* REQUIREMENT *
Beginning with the first line of the material, set down each line exactly as written, up to and including the line with "### 1. Set-up".

* INFORMATION *
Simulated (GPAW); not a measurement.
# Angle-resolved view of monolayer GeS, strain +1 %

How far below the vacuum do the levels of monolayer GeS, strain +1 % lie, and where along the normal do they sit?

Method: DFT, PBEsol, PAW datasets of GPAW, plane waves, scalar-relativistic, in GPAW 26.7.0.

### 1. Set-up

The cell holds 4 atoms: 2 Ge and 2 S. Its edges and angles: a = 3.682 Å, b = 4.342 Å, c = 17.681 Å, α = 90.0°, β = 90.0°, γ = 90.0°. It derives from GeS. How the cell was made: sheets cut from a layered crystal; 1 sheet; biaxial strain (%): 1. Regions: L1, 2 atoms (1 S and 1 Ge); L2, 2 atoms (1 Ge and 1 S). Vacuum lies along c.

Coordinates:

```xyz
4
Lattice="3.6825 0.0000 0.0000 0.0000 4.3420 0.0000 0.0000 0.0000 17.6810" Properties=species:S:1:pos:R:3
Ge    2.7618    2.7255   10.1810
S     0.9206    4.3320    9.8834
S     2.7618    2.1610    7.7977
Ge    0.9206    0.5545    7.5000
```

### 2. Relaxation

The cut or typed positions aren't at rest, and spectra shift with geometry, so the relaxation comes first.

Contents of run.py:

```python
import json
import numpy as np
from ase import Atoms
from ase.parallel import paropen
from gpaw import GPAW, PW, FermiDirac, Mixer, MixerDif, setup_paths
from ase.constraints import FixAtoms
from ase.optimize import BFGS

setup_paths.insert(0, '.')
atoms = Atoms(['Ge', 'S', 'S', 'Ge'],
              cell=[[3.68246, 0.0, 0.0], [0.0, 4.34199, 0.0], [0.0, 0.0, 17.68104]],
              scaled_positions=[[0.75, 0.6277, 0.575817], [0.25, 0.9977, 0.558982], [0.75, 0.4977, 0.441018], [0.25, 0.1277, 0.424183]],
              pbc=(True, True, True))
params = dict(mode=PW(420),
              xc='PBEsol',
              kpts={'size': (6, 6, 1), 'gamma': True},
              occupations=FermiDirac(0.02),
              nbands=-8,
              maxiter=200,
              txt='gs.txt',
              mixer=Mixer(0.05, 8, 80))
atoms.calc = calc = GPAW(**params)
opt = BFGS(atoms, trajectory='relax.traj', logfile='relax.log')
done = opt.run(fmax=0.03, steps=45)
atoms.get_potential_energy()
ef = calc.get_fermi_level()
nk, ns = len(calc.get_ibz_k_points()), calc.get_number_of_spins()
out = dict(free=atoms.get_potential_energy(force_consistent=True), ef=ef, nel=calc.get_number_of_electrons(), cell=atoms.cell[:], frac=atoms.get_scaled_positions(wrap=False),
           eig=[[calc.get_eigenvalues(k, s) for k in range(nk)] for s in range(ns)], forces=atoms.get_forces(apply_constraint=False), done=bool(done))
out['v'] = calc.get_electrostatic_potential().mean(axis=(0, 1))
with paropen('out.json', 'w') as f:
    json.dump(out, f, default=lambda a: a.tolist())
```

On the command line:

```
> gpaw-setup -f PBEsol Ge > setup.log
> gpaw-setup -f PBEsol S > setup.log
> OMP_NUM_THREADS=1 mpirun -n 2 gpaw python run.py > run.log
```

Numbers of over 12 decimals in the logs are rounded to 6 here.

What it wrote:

* ANSWER BOX *
Simulated (GPAW); not a measurement.
# Angle-resolved view of monolayer GeS, strain +1 %

How far below the vacuum do the levels of monolayer GeS, strain +1 % lie, and where along the normal do they sit?

Method: DFT, PBEsol, PAW datasets of GPAW, plane waves, scalar-relativistic, in GPAW 26.7.0.

### 1. Set-up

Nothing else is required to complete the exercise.